Material shown:
====================
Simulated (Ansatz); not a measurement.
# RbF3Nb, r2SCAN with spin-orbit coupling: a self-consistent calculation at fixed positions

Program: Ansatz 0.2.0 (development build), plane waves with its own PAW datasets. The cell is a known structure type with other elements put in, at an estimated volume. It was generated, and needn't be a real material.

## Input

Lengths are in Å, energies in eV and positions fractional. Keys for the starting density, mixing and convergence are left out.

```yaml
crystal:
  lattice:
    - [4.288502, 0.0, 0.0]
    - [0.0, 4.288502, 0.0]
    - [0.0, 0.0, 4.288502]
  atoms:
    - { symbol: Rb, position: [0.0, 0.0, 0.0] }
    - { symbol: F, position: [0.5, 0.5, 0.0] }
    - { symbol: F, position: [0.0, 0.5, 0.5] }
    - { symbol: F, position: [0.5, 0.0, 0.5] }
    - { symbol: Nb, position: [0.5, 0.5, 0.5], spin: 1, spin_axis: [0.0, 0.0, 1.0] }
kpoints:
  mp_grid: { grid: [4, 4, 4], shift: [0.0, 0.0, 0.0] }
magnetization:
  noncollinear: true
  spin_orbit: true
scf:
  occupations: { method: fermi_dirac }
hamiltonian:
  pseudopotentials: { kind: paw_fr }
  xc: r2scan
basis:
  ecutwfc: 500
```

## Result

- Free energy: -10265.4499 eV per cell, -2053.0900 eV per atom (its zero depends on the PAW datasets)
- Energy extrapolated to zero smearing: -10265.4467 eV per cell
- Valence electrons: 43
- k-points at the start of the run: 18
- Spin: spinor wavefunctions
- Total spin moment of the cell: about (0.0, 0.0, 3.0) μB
====================

The complete material above is to be retyped word for word.

Simulated (Ansatz); not a measurement.
# RbF3Nb, r2SCAN with spin-orbit coupling: a self-consistent calculation at fixed positions

Program: Ansatz 0.2.0 (development build), plane waves with its own PAW datasets. The cell is a known structure type with other elements put in, at an estimated volume. It was generated, and needn't be a real material.

## Input

Lengths are in Å, energies in eV and positions fractional. Keys for the starting density, mixing and convergence are left out.

```yaml
crystal:
  lattice:
    - [4.288502, 0.0, 0.0]
    - [0.0, 4.288502, 0.0]
    - [0.0, 0.0, 4.288502]
  atoms:
    - { symbol: Rb, position: [0.0, 0.0, 0.0] }
    - { symbol: F, position: [0.5, 0.5, 0.0] }
    - { symbol: F, position: [0.0, 0.5, 0.5] }
    - { symbol: F, position: [0.5, 0.0, 0.5] }
    - { symbol: Nb, position: [0.5, 0.5, 0.5], spin: 1, spin_axis: [0.0, 0.0, 1.0] }
kpoints:
  mp_grid: { grid: [4, 4, 4], shift: [0.0, 0.0, 0.0] }
magnetization:
  noncollinear: true
  spin_orbit: true
scf:
  occupations: { method: fermi_dirac }
hamiltonian:
  pseudopotentials: { kind: paw_fr }
  xc: r2scan
basis:
  ecutwfc: 500
```

## Result

- Free energy: -10265.4499 eV per cell, -2053.0900 eV per atom (its zero depends on the PAW datasets)
- Energy extrapolated to zero smearing: -10265.4467 eV per cell
- Valence electrons: 43
- k-points at the start of the run: 18
- Spin: spinor wavefunctions
- Total spin moment of the cell: about (0.0, 0.0, 3.0) μB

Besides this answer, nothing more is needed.